## [Dataset content]
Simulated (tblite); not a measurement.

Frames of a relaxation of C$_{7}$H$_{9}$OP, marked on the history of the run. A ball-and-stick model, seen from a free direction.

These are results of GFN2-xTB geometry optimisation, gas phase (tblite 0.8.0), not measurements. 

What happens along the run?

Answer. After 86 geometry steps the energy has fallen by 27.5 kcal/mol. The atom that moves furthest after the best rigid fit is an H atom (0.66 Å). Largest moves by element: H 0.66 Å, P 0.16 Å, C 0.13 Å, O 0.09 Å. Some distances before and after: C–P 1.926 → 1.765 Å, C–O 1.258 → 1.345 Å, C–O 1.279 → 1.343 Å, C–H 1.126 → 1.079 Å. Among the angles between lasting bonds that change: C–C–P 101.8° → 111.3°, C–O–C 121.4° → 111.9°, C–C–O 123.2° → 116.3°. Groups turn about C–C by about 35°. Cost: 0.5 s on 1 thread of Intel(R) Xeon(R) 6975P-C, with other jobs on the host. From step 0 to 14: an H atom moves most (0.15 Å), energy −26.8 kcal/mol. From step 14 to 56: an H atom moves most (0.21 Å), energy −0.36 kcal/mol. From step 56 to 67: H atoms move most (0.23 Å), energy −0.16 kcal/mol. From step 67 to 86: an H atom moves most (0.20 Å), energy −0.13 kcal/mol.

## [Assignment]
Keeping every character as it is, restate the lines above that run from the line with "Frames of a" through the line with "What happens along the run?", both included, and nothing else.

## [Expected answer]
Frames of a relaxation of C$_{7}$H$_{9}$OP, marked on the history of the run. A ball-and-stick model, seen from a free direction.

These are results of GFN2-xTB geometry optimisation, gas phase (tblite 0.8.0), not measurements. 

What happens along the run?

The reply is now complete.